Work item:
Every line from the beginning of the data through the line containing "Method: DFT LDA, scalar-relativistic, plane" should be reproduced exactly, and no further lines should be output.

= = = = = = =

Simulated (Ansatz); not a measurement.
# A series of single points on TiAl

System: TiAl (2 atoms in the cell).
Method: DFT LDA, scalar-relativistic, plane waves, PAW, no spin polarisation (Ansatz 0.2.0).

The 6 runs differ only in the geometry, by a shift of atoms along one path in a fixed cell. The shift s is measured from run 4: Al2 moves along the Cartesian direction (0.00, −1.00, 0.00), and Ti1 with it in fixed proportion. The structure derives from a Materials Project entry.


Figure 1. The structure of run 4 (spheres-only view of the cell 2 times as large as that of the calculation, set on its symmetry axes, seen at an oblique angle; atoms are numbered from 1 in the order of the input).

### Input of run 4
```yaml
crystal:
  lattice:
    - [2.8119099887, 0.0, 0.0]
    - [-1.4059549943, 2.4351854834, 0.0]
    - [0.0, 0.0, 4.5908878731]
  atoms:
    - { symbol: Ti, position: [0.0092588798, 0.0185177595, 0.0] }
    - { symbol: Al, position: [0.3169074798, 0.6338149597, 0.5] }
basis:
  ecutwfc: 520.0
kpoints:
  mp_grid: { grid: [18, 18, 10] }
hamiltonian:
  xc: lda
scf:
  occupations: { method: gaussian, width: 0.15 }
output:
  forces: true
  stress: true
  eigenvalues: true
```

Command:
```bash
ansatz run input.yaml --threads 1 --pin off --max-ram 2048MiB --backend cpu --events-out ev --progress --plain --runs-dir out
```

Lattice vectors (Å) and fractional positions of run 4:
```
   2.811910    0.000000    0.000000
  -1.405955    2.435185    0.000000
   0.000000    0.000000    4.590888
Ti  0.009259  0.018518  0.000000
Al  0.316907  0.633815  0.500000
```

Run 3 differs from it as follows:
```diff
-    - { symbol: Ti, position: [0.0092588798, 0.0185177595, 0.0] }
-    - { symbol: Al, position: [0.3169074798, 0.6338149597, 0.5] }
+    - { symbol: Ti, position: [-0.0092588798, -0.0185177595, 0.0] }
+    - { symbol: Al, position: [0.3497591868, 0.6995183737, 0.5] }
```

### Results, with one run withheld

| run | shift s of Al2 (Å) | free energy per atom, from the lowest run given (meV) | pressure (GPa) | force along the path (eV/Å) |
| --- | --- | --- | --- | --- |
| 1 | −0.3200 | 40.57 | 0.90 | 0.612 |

= = = = = = =

Response area:
Simulated (Ansatz); not a measurement.
# A series of single points on TiAl

System: TiAl (2 atoms in the cell).
Method: DFT LDA, scalar-relativistic, plane waves, PAW, no spin polarisation (Ansatz 0.2.0).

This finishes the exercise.